# Work task
The lines from the start of the records through the one containing "Around each Sc" are to be transcribed exactly, and nothing else.

━━━━━━━━━━━━━━━━━━━━━━━━━━━━━━

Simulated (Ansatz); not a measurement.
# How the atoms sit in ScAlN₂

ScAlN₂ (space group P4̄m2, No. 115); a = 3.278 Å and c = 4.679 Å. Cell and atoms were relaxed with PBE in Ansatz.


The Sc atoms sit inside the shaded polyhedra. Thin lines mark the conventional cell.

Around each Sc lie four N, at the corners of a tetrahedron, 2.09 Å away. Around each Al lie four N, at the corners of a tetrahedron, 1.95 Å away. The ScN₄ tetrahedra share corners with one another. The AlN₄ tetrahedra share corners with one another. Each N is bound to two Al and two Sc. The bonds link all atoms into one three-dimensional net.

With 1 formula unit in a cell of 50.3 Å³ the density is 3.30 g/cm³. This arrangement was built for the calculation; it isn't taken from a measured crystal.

━━━━━━━━━━━━━━━━━━━━━━━━━━━━━━

# Task result
Simulated (Ansatz); not a measurement.
# How the atoms sit in ScAlN₂

ScAlN₂ (space group P4̄m2, No. 115); a = 3.278 Å and c = 4.679 Å. Cell and atoms were relaxed with PBE in Ansatz.


The Sc atoms sit inside the shaded polyhedra. Thin lines mark the conventional cell.

Around each Sc lie four N, at the corners of a tetrahedron, 2.09 Å away. Around each Al lie four N, at the corners of a tetrahedron, 1.95 Å away. The ScN₄ tetrahedra share corners with one another. The AlN₄ tetrahedra share corners with one another. Each N is bound to two Al and two Sc. The bonds link all atoms into one three-dimensional net.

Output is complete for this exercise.